■ **RECORDS PROVIDED**:
--- START ---

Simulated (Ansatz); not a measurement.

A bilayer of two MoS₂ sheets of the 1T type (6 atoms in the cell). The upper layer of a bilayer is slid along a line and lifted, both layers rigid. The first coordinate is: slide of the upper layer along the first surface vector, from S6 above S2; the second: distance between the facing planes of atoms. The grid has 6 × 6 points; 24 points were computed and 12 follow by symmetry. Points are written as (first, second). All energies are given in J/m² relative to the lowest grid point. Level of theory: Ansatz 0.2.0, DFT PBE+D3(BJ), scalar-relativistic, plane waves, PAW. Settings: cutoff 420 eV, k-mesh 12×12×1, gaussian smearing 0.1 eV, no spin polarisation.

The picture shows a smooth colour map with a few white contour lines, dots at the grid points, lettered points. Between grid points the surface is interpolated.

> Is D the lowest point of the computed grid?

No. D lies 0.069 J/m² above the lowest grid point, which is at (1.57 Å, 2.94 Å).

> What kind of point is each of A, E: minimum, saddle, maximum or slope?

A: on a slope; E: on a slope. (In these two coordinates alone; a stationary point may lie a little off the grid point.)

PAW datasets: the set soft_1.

--- END ---

■ **EXERCISE**: Transcribe, please, every line from the first line of the listing above through the line with "A: on a slope;". Keep both ends and nothing else.

■ **ANSWER SPACE**:
Simulated (Ansatz); not a measurement.

A bilayer of two MoS₂ sheets of the 1T type (6 atoms in the cell). The upper layer of a bilayer is slid along a line and lifted, both layers rigid. The first coordinate is: slide of the upper layer along the first surface vector, from S6 above S2; the second: distance between the facing planes of atoms. The grid has 6 × 6 points; 24 points were computed and 12 follow by symmetry. Points are written as (first, second). All energies are given in J/m² relative to the lowest grid point. Level of theory: Ansatz 0.2.0, DFT PBE+D3(BJ), scalar-relativistic, plane waves, PAW. Settings: cutoff 420 eV, k-mesh 12×12×1, gaussian smearing 0.1 eV, no spin polarisation.

The picture shows a smooth colour map with a few white contour lines, dots at the grid points, lettered points. Between grid points the surface is interpolated.

> Is D the lowest point of the computed grid?

No. D lies 0.069 J/m² above the lowest grid point, which is at (1.57 Å, 2.94 Å).

> What kind of point is each of A, E: minimum, saddle, maximum or slope?

A: on a slope; E: on a slope. (In these two coordinates alone; a stationary point may lie a little off the grid point.)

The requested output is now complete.